_ _ _ _

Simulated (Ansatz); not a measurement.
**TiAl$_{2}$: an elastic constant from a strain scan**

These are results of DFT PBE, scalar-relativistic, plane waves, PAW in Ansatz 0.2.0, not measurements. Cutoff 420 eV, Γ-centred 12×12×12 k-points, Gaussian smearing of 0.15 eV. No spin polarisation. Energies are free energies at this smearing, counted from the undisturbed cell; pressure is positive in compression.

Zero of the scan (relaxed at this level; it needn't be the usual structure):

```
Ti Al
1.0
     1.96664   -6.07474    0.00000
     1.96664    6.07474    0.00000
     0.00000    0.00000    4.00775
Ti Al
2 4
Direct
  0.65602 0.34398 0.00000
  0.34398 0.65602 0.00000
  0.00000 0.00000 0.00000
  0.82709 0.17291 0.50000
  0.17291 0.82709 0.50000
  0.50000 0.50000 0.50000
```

_ _ _ _

[Requirement] Exact repetition of every entry in the data is required.

[Result]
Simulated (Ansatz); not a measurement.
**TiAl$_{2}$: an elastic constant from a strain scan**

These are results of DFT PBE, scalar-relativistic, plane waves, PAW in Ansatz 0.2.0, not measurements. Cutoff 420 eV, Γ-centred 12×12×12 k-points, Gaussian smearing of 0.15 eV. No spin polarisation. Energies are free energies at this smearing, counted from the undisturbed cell; pressure is positive in compression.

Zero of the scan (relaxed at this level; it needn't be the usual structure):

```
Ti Al
1.0
     1.96664   -6.07474    0.00000
     1.96664    6.07474    0.00000
     0.00000    0.00000    4.00775
Ti Al
2 4
Direct
  0.65602 0.34398 0.00000
  0.34398 0.65602 0.00000
  0.00000 0.00000 0.00000
  0.82709 0.17291 0.50000
  0.17291 0.82709 0.50000
  0.50000 0.50000 0.50000
```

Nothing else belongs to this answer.